■ Work task:
Write out exactly the lines of the entries below from the one holding "Space group P-4m2." to the one holding "Potentials: the later", inclusive, and leave out all other lines.

■ Provided information:
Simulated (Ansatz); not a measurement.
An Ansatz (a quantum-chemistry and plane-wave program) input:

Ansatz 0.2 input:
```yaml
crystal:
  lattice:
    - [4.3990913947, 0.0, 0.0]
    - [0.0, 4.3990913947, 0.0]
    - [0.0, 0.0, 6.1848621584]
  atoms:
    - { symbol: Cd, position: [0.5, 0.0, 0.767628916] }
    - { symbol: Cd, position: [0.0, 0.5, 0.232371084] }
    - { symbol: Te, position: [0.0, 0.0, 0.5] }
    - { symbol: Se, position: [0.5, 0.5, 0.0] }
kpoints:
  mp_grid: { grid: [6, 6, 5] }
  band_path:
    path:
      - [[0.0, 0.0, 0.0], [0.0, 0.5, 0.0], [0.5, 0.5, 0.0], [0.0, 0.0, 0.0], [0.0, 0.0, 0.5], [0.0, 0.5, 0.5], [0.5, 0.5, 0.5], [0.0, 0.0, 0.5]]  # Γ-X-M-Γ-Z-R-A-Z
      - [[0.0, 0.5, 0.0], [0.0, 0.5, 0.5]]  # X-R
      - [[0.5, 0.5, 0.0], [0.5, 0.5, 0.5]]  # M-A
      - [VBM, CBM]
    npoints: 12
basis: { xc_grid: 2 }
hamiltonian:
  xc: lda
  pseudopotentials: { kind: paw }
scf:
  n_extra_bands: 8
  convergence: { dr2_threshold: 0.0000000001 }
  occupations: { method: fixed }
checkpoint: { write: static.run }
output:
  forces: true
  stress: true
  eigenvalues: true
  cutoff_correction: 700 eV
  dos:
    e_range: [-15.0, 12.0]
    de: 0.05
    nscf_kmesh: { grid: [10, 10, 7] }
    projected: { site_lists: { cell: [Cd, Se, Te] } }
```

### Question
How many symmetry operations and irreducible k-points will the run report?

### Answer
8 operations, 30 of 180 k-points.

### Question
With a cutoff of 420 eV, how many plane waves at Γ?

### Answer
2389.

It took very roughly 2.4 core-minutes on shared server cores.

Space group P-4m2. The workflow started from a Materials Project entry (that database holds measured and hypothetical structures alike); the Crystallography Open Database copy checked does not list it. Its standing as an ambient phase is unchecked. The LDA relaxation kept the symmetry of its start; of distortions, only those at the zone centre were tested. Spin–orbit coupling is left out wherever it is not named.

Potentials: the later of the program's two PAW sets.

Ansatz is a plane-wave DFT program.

■ Task answer:
Space group P-4m2. The workflow started from a Materials Project entry (that database holds measured and hypothetical structures alike); the Crystallography Open Database copy checked does not list it. Its standing as an ambient phase is unchecked. The LDA relaxation kept the symmetry of its start; of distortions, only those at the zone centre were tested. Spin–orbit coupling is left out wherever it is not named.

Potentials: the later of the program's two PAW sets.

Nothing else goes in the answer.